Assignment
Give back all of the records, exactly and completely.

Listed records
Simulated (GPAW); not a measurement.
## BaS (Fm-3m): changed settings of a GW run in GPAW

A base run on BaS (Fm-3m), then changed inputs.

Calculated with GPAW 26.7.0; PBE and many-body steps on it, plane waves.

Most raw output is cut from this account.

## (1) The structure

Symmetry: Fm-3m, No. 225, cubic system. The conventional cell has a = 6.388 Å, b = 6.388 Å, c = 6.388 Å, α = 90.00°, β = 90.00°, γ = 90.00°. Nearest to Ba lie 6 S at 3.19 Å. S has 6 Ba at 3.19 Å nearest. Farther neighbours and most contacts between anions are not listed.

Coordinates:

Answer area
Simulated (GPAW); not a measurement.
## BaS (Fm-3m): changed settings of a GW run in GPAW

A base run on BaS (Fm-3m), then changed inputs.

Calculated with GPAW 26.7.0; PBE and many-body steps on it, plane waves.

Most raw output is cut from this account.

## (1) The structure

Symmetry: Fm-3m, No. 225, cubic system. The conventional cell has a = 6.388 Å, b = 6.388 Å, c = 6.388 Å, α = 90.00°, β = 90.00°, γ = 90.00°. Nearest to Ba lie 6 S at 3.19 Å. S has 6 Ba at 3.19 Å nearest. Farther neighbours and most contacts between anions are not listed.

Coordinates:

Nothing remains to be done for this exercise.